[[ DATASET EXCERPTS open ]]

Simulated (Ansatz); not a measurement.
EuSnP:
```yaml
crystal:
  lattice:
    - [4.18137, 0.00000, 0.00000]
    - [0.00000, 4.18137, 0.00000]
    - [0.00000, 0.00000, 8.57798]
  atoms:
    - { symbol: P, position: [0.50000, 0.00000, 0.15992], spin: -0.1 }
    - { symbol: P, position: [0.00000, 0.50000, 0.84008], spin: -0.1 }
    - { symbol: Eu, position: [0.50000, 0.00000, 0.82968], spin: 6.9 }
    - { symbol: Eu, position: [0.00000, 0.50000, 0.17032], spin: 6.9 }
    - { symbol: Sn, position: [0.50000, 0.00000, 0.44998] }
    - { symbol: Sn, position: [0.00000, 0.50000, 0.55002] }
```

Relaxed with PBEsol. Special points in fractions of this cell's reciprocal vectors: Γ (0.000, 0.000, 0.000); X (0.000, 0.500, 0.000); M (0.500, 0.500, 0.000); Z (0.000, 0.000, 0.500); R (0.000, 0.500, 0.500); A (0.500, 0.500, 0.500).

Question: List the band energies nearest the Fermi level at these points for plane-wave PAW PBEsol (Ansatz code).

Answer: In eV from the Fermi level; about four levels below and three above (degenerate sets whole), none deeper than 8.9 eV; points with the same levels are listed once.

[[ DATASET EXCERPTS closed ]]

> [ACTION ITEM] Send back every record, precisely as written.

> [RESPONSE]
Simulated (Ansatz); not a measurement.
EuSnP:
```yaml
crystal:
  lattice:
    - [4.18137, 0.00000, 0.00000]
    - [0.00000, 4.18137, 0.00000]
    - [0.00000, 0.00000, 8.57798]
  atoms:
    - { symbol: P, position: [0.50000, 0.00000, 0.15992], spin: -0.1 }
    - { symbol: P, position: [0.00000, 0.50000, 0.84008], spin: -0.1 }
    - { symbol: Eu, position: [0.50000, 0.00000, 0.82968], spin: 6.9 }
    - { symbol: Eu, position: [0.00000, 0.50000, 0.17032], spin: 6.9 }
    - { symbol: Sn, position: [0.50000, 0.00000, 0.44998] }
    - { symbol: Sn, position: [0.00000, 0.50000, 0.55002] }
```

Relaxed with PBEsol. Special points in fractions of this cell's reciprocal vectors: Γ (0.000, 0.000, 0.000); X (0.000, 0.500, 0.000); M (0.500, 0.500, 0.000); Z (0.000, 0.000, 0.500); R (0.000, 0.500, 0.500); A (0.500, 0.500, 0.500).

Question: List the band energies nearest the Fermi level at these points for plane-wave PAW PBEsol (Ansatz code).

Answer: In eV from the Fermi level; about four levels below and three above (degenerate sets whole), none deeper than 8.9 eV; points with the same levels are listed once.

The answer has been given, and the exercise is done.